▸ **Work order**
Going down the data below, set down exactly the line with "The numbers come" and each line after it through the line with "Task: What gradients"; no other lines.

_ _ _ _

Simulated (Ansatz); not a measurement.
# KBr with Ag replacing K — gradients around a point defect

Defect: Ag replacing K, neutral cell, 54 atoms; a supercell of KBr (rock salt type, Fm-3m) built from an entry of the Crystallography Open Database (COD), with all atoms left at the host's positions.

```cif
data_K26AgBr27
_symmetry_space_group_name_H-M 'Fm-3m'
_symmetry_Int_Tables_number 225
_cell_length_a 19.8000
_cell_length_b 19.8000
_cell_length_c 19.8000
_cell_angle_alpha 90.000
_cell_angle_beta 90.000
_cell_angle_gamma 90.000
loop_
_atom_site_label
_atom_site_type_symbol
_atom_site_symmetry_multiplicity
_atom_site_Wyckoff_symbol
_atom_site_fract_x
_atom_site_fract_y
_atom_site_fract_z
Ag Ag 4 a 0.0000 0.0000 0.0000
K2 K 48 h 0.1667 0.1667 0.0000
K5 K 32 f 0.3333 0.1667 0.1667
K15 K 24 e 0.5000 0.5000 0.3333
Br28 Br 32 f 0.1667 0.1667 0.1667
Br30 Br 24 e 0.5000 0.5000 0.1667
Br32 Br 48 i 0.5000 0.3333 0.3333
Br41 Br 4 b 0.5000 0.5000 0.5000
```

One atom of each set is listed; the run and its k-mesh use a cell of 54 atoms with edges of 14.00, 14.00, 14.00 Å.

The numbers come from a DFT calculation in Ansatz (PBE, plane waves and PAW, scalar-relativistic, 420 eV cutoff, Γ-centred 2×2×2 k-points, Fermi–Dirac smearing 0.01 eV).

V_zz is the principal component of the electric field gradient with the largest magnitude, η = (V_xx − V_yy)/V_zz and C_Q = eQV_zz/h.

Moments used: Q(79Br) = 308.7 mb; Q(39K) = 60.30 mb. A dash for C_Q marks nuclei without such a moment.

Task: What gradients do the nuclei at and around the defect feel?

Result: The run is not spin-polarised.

_ _ _ _

▸ **Your response**
The numbers come from a DFT calculation in Ansatz (PBE, plane waves and PAW, scalar-relativistic, 420 eV cutoff, Γ-centred 2×2×2 k-points, Fermi–Dirac smearing 0.01 eV).

V_zz is the principal component of the electric field gradient with the largest magnitude, η = (V_xx − V_yy)/V_zz and C_Q = eQV_zz/h.

Moments used: Q(79Br) = 308.7 mb; Q(39K) = 60.30 mb. A dash for C_Q marks nuclei without such a moment.

Task: What gradients do the nuclei at and around the defect feel?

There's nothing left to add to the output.